*EXERCISE*
The response should be a precise copy of every entry.

*GIVEN RECORDS*
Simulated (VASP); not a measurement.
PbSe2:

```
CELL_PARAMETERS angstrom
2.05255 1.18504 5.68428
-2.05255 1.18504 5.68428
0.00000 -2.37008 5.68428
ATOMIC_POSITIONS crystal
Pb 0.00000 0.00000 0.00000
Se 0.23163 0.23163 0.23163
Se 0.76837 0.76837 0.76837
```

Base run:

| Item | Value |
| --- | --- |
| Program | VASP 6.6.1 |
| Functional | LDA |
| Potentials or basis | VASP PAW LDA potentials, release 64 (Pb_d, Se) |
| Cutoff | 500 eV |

*EXERCISE RESULT*
Simulated (VASP); not a measurement.
PbSe2:

```
CELL_PARAMETERS angstrom
2.05255 1.18504 5.68428
-2.05255 1.18504 5.68428
0.00000 -2.37008 5.68428
ATOMIC_POSITIONS crystal
Pb 0.00000 0.00000 0.00000
Se 0.23163 0.23163 0.23163
Se 0.76837 0.76837 0.76837
```

Base run:

| Item | Value |
| --- | --- |
| Program | VASP 6.6.1 |
| Functional | LDA |
| Potentials or basis | VASP PAW LDA potentials, release 64 (Pb_d, Se) |
| Cutoff | 500 eV |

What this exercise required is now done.